EXERCISE → Repeat each line of the listing exactly as written.

MATERIAL PROVIDED →
_ _ _ _ _ _ _

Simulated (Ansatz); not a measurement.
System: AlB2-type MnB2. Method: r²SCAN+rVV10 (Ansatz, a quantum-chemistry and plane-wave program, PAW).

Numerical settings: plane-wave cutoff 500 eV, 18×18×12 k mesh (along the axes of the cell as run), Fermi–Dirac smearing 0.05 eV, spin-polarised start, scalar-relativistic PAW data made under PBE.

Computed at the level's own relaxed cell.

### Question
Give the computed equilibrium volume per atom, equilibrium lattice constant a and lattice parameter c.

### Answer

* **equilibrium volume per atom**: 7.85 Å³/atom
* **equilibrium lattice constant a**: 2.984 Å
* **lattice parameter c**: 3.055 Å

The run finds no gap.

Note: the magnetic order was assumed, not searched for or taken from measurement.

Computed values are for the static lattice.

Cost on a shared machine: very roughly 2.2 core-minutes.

_ _ _ _ _ _ _

TASK ANSWER →
Simulated (Ansatz); not a measurement.
System: AlB2-type MnB2. Method: r²SCAN+rVV10 (Ansatz, a quantum-chemistry and plane-wave program, PAW).

Numerical settings: plane-wave cutoff 500 eV, 18×18×12 k mesh (along the axes of the cell as run), Fermi–Dirac smearing 0.05 eV, spin-polarised start, scalar-relativistic PAW data made under PBE.

Computed at the level's own relaxed cell.

### Question
Give the computed equilibrium volume per atom, equilibrium lattice constant a and lattice parameter c.

### Answer

* **equilibrium volume per atom**: 7.85 Å³/atom
* **equilibrium lattice constant a**: 2.984 Å
* **lattice parameter c**: 3.055 Å

The run finds no gap.

Note: the magnetic order was assumed, not searched for or taken from measurement.

Computed values are for the static lattice.

Cost on a shared machine: very roughly 2.2 core-minutes.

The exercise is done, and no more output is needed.